··· Dataset content

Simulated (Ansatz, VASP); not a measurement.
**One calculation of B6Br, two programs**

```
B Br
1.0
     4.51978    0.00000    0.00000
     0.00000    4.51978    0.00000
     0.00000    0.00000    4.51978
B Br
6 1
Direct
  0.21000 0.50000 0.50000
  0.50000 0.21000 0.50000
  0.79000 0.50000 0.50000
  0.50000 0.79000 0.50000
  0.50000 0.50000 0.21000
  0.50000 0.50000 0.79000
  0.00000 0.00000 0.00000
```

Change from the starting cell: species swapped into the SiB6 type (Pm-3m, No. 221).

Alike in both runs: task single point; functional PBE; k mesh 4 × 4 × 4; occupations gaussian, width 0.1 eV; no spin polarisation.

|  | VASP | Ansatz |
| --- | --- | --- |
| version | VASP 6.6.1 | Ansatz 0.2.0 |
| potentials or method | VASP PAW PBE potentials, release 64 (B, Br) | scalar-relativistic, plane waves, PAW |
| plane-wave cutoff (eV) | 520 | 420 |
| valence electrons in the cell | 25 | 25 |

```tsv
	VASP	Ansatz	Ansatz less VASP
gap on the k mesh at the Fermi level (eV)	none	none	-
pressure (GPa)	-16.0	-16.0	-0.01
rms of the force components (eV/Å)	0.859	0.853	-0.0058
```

······

• Requirement:
Set down the whole listing once more, exactly as it appears.

• Exercise result:
Simulated (Ansatz, VASP); not a measurement.
**One calculation of B6Br, two programs**

```
B Br
1.0
     4.51978    0.00000    0.00000
     0.00000    4.51978    0.00000
     0.00000    0.00000    4.51978
B Br
6 1
Direct
  0.21000 0.50000 0.50000
  0.50000 0.21000 0.50000
  0.79000 0.50000 0.50000
  0.50000 0.79000 0.50000
  0.50000 0.50000 0.21000
  0.50000 0.50000 0.79000
  0.00000 0.00000 0.00000
```

Change from the starting cell: species swapped into the SiB6 type (Pm-3m, No. 221).

Alike in both runs: task single point; functional PBE; k mesh 4 × 4 × 4; occupations gaussian, width 0.1 eV; no spin polarisation.

|  | VASP | Ansatz |
| --- | --- | --- |
| version | VASP 6.6.1 | Ansatz 0.2.0 |
| potentials or method | VASP PAW PBE potentials, release 64 (B, Br) | scalar-relativistic, plane waves, PAW |
| plane-wave cutoff (eV) | 520 | 420 |
| valence electrons in the cell | 25 | 25 |

```tsv
	VASP	Ansatz	Ansatz less VASP
gap on the k mesh at the Fermi level (eV)	none	none	-
pressure (GPa)	-16.0	-16.0	-0.01
rms of the force components (eV/Å)	0.859	0.853	-0.0058
```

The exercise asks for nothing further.